== BRIEF ==
Copy the entries exactly, through the "The self-consistent density" line.

== DATA SUPPLIED ==
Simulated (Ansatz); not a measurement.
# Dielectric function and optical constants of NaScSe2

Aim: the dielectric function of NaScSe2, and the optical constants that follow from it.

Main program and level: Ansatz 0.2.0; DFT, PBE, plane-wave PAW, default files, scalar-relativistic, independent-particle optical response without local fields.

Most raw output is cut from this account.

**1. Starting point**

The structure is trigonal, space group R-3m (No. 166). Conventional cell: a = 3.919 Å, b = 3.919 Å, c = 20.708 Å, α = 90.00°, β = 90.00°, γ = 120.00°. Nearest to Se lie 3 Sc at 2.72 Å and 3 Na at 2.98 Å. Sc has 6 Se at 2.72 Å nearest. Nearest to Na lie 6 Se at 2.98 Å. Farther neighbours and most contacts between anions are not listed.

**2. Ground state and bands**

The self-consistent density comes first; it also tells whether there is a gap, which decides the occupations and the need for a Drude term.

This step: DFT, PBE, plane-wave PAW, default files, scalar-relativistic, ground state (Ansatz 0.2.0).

== TASK RESULT ==
Simulated (Ansatz); not a measurement.
# Dielectric function and optical constants of NaScSe2

Aim: the dielectric function of NaScSe2, and the optical constants that follow from it.

Main program and level: Ansatz 0.2.0; DFT, PBE, plane-wave PAW, default files, scalar-relativistic, independent-particle optical response without local fields.

Most raw output is cut from this account.

**1. Starting point**

The structure is trigonal, space group R-3m (No. 166). Conventional cell: a = 3.919 Å, b = 3.919 Å, c = 20.708 Å, α = 90.00°, β = 90.00°, γ = 120.00°. Nearest to Se lie 3 Sc at 2.72 Å and 3 Na at 2.98 Å. Sc has 6 Se at 2.72 Å nearest. Nearest to Na lie 6 Se at 2.98 Å. Farther neighbours and most contacts between anions are not listed.

**2. Ground state and bands**

The self-consistent density comes first; it also tells whether there is a gap, which decides the occupations and the need for a Drude term.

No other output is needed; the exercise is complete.